____________________
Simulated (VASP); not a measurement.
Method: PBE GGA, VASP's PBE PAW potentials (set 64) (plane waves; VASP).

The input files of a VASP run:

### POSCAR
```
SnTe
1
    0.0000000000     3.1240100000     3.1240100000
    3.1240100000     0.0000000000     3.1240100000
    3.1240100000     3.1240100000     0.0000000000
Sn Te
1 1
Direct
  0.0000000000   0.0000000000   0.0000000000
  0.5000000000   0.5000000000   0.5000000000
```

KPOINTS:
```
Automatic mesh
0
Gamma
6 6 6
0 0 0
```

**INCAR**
____________________

— WORK INSTRUCTION —
Your answer should repeat every entry exactly.

— SOLUTION —
Simulated (VASP); not a measurement.
Method: PBE GGA, VASP's PBE PAW potentials (set 64) (plane waves; VASP).

The input files of a VASP run:

### POSCAR
```
SnTe
1
    0.0000000000     3.1240100000     3.1240100000
    3.1240100000     0.0000000000     3.1240100000
    3.1240100000     3.1240100000     0.0000000000
Sn Te
1 1
Direct
  0.0000000000   0.0000000000   0.0000000000
  0.5000000000   0.5000000000   0.5000000000
```

KPOINTS:
```
Automatic mesh
0
Gamma
6 6 6
0 0 0
```

**INCAR**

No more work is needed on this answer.